┌─ Information

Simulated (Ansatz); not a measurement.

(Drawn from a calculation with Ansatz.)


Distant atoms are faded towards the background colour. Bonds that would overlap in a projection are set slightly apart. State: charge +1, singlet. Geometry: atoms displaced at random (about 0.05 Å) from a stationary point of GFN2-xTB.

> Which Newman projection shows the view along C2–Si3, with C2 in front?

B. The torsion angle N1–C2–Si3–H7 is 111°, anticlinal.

└─

▶ **Exercise**
In the records above, find the line with "Distant atoms are"; write out exactly that line and each one after it, stopping after the line with "C2 in front?".

▶ **Exercise answer**
Distant atoms are faded towards the background colour. Bonds that would overlap in a projection are set slightly apart. State: charge +1, singlet. Geometry: atoms displaced at random (about 0.05 Å) from a stationary point of GFN2-xTB.

> Which Newman projection shows the view along C2–Si3, with C2 in front?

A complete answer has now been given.